********
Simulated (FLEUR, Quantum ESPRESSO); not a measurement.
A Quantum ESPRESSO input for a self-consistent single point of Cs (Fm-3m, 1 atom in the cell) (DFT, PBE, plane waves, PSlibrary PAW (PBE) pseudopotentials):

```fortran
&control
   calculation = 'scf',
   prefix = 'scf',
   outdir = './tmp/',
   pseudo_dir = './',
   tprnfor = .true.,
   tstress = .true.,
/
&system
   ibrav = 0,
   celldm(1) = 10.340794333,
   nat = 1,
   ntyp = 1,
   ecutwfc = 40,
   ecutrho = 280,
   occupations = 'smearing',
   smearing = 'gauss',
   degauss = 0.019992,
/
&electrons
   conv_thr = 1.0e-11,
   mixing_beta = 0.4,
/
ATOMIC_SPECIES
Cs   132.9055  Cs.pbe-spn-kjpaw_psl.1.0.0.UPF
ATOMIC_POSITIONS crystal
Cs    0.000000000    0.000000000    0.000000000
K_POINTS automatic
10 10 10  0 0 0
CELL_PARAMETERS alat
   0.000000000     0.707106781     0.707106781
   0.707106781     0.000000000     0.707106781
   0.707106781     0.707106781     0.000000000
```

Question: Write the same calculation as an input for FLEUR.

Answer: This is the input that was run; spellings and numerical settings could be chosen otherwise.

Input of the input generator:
********

Requirement: Each line of the listing should be copied exactly, with none left out.

Reply:
Simulated (FLEUR, Quantum ESPRESSO); not a measurement.
A Quantum ESPRESSO input for a self-consistent single point of Cs (Fm-3m, 1 atom in the cell) (DFT, PBE, plane waves, PSlibrary PAW (PBE) pseudopotentials):

```fortran
&control
   calculation = 'scf',
   prefix = 'scf',
   outdir = './tmp/',
   pseudo_dir = './',
   tprnfor = .true.,
   tstress = .true.,
/
&system
   ibrav = 0,
   celldm(1) = 10.340794333,
   nat = 1,
   ntyp = 1,
   ecutwfc = 40,
   ecutrho = 280,
   occupations = 'smearing',
   smearing = 'gauss',
   degauss = 0.019992,
/
&electrons
   conv_thr = 1.0e-11,
   mixing_beta = 0.4,
/
ATOMIC_SPECIES
Cs   132.9055  Cs.pbe-spn-kjpaw_psl.1.0.0.UPF
ATOMIC_POSITIONS crystal
Cs    0.000000000    0.000000000    0.000000000
K_POINTS automatic
10 10 10  0 0 0
CELL_PARAMETERS alat
   0.000000000     0.707106781     0.707106781
   0.707106781     0.000000000     0.707106781
   0.707106781     0.707106781     0.000000000
```

Question: Write the same calculation as an input for FLEUR.

Answer: This is the input that was run; spellings and numerical settings could be chosen otherwise.

Input of the input generator:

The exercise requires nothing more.